→ **WORK ITEM**
Reproduce the listing verbatim through the line with "Problem. What are".

→ **DATA TO EXAMINE**
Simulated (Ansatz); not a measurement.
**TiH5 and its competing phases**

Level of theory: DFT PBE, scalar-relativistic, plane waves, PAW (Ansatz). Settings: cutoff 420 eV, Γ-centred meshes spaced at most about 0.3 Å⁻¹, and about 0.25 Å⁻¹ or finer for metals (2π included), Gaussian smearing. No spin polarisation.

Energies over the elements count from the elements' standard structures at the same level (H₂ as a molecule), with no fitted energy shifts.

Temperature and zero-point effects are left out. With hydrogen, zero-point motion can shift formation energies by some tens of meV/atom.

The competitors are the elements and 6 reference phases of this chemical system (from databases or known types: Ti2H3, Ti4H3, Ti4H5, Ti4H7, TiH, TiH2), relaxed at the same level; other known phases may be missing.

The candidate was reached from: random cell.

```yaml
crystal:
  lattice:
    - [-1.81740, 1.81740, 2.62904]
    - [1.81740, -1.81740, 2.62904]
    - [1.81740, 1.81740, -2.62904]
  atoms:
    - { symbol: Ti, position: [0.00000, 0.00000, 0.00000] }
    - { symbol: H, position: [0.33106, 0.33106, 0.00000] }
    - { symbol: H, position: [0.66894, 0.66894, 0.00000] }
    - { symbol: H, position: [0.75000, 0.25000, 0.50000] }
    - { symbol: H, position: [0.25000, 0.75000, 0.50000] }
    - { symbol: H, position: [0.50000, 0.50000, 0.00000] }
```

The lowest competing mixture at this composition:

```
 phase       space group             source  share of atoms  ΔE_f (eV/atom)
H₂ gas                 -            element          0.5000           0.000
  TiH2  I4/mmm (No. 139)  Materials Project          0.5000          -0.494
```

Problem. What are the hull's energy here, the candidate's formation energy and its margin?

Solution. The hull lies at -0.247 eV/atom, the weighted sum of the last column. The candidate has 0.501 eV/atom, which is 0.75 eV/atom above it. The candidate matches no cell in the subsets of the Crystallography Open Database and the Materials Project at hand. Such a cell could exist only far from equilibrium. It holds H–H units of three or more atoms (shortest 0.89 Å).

→ **TASK RESULT**
Simulated (Ansatz); not a measurement.
**TiH5 and its competing phases**

Level of theory: DFT PBE, scalar-relativistic, plane waves, PAW (Ansatz). Settings: cutoff 420 eV, Γ-centred meshes spaced at most about 0.3 Å⁻¹, and about 0.25 Å⁻¹ or finer for metals (2π included), Gaussian smearing. No spin polarisation.

Energies over the elements count from the elements' standard structures at the same level (H₂ as a molecule), with no fitted energy shifts.

Temperature and zero-point effects are left out. With hydrogen, zero-point motion can shift formation energies by some tens of meV/atom.

The competitors are the elements and 6 reference phases of this chemical system (from databases or known types: Ti2H3, Ti4H3, Ti4H5, Ti4H7, TiH, TiH2), relaxed at the same level; other known phases may be missing.

The candidate was reached from: random cell.

```yaml
crystal:
  lattice:
    - [-1.81740, 1.81740, 2.62904]
    - [1.81740, -1.81740, 2.62904]
    - [1.81740, 1.81740, -2.62904]
  atoms:
    - { symbol: Ti, position: [0.00000, 0.00000, 0.00000] }
    - { symbol: H, position: [0.33106, 0.33106, 0.00000] }
    - { symbol: H, position: [0.66894, 0.66894, 0.00000] }
    - { symbol: H, position: [0.75000, 0.25000, 0.50000] }
    - { symbol: H, position: [0.25000, 0.75000, 0.50000] }
    - { symbol: H, position: [0.50000, 0.50000, 0.00000] }
```

The lowest competing mixture at this composition:

```
 phase       space group             source  share of atoms  ΔE_f (eV/atom)
H₂ gas                 -            element          0.5000           0.000
  TiH2  I4/mmm (No. 139)  Materials Project          0.5000          -0.494
```

Problem. What are the hull's energy here, the candidate's formation energy and its margin?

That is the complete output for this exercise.